Exact copies of all the records are to be printed.

:::

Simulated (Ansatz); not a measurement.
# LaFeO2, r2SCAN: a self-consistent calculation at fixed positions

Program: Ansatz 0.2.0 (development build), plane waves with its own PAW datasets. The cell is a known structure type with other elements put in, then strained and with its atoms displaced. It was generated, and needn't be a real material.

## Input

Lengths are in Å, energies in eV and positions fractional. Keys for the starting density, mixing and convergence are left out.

:::

● **EXERCISE RESULT**:
Simulated (Ansatz); not a measurement.
# LaFeO2, r2SCAN: a self-consistent calculation at fixed positions

Program: Ansatz 0.2.0 (development build), plane waves with its own PAW datasets. The cell is a known structure type with other elements put in, then strained and with its atoms displaced. It was generated, and needn't be a real material.

## Input

Lengths are in Å, energies in eV and positions fractional. Keys for the starting density, mixing and convergence are left out.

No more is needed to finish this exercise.